## Extracted data
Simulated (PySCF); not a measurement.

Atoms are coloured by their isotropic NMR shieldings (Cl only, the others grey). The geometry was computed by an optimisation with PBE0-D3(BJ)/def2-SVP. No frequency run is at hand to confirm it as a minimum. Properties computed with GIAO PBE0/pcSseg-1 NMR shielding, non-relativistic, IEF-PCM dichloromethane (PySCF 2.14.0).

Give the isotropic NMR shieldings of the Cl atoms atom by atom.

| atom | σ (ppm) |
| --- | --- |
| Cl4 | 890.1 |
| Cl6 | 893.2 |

## Assignment
From the first line of the entries above to the line with "Cl4 | 890.1 |", please return every line exactly, keeping both ends.

## Task answer
Simulated (PySCF); not a measurement.

Atoms are coloured by their isotropic NMR shieldings (Cl only, the others grey). The geometry was computed by an optimisation with PBE0-D3(BJ)/def2-SVP. No frequency run is at hand to confirm it as a minimum. Properties computed with GIAO PBE0/pcSseg-1 NMR shielding, non-relativistic, IEF-PCM dichloromethane (PySCF 2.14.0).

Give the isotropic NMR shieldings of the Cl atoms atom by atom.

| atom | σ (ppm) |
| --- | --- |
| Cl4 | 890.1 |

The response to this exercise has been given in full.